━━ INFORMATION PROVIDED ━━

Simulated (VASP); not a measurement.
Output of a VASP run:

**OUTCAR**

━━━

> REQUIRED ACTION:
The data above needs to be repeated exactly, line for line.

> WRITTEN ANSWER:
Simulated (VASP); not a measurement.
Output of a VASP run:

**OUTCAR**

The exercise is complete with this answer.